◆ WORK REQUEST: Every line from the top of the material through the line holding "## Step 1: The structure" should be copied exactly, and only those lines.

◆ PROVIDED MATERIAL:
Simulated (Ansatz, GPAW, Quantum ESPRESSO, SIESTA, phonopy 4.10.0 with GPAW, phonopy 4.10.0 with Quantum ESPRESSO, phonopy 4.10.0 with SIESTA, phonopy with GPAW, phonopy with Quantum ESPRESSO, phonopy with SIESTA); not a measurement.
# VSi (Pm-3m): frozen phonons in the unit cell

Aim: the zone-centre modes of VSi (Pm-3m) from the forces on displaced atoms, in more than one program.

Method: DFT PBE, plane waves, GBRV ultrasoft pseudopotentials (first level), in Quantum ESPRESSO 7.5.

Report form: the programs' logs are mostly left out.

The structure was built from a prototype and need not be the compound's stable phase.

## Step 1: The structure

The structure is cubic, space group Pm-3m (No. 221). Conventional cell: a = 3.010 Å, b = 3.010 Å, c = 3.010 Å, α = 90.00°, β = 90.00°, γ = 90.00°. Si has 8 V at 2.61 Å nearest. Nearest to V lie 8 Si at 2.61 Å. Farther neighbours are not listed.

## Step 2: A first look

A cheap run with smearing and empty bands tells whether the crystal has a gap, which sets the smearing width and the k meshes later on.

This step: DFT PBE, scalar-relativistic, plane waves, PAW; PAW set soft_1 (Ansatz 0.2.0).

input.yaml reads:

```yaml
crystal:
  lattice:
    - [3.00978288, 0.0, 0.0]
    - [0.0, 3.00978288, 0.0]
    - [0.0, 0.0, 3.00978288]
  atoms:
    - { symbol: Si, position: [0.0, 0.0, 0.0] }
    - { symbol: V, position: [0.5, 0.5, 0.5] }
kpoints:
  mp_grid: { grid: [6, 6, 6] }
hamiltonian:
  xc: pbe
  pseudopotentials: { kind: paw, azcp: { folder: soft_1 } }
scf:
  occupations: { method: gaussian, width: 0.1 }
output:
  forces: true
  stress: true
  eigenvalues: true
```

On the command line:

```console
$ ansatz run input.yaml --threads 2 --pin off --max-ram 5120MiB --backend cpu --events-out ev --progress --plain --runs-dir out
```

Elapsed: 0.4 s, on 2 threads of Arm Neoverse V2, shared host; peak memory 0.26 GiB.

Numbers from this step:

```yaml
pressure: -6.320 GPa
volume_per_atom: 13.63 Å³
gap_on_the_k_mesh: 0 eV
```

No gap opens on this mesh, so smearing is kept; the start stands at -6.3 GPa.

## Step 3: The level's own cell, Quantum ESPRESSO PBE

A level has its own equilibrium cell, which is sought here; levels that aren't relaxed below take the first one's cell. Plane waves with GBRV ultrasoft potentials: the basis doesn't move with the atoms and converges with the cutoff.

◆ RESPONSE AREA:
Simulated (Ansatz, GPAW, Quantum ESPRESSO, SIESTA, phonopy 4.10.0 with GPAW, phonopy 4.10.0 with Quantum ESPRESSO, phonopy 4.10.0 with SIESTA, phonopy with GPAW, phonopy with Quantum ESPRESSO, phonopy with SIESTA); not a measurement.
# VSi (Pm-3m): frozen phonons in the unit cell

Aim: the zone-centre modes of VSi (Pm-3m) from the forces on displaced atoms, in more than one program.

Method: DFT PBE, plane waves, GBRV ultrasoft pseudopotentials (first level), in Quantum ESPRESSO 7.5.

Report form: the programs' logs are mostly left out.

The structure was built from a prototype and need not be the compound's stable phase.

## Step 1: The structure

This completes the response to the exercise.